Task item
Would you reproduce, without any alteration, the lines from the opening line of the entries through the line that has "16 atoms, charge" in it?

[Start of section]

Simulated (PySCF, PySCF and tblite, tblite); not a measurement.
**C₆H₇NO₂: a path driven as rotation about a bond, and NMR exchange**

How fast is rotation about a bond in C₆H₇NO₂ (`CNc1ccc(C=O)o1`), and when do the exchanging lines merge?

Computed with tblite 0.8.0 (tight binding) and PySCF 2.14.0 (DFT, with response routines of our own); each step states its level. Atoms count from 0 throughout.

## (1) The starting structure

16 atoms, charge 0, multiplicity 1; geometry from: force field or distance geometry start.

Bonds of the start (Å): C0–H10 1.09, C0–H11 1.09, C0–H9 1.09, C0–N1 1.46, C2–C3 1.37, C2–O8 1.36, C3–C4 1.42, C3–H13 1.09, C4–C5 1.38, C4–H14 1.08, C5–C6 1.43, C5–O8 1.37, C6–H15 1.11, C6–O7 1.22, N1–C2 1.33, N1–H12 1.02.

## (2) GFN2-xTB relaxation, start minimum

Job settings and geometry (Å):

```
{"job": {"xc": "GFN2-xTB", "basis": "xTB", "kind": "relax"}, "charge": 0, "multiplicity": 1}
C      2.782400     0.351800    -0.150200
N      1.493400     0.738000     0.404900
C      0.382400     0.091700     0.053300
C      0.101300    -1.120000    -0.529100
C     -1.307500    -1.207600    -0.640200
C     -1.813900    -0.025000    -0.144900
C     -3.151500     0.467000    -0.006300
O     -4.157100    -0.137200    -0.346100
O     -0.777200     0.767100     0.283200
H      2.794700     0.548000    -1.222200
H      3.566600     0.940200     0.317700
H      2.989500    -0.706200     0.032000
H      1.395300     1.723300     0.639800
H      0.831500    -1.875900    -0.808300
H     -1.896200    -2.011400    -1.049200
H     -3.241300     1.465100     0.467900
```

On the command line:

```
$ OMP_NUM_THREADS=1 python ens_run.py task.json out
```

[End of section]

Exercise result
Simulated (PySCF, PySCF and tblite, tblite); not a measurement.
**C₆H₇NO₂: a path driven as rotation about a bond, and NMR exchange**

How fast is rotation about a bond in C₆H₇NO₂ (`CNc1ccc(C=O)o1`), and when do the exchanging lines merge?

Computed with tblite 0.8.0 (tight binding) and PySCF 2.14.0 (DFT, with response routines of our own); each step states its level. Atoms count from 0 throughout.

## (1) The starting structure

16 atoms, charge 0, multiplicity 1; geometry from: force field or distance geometry start.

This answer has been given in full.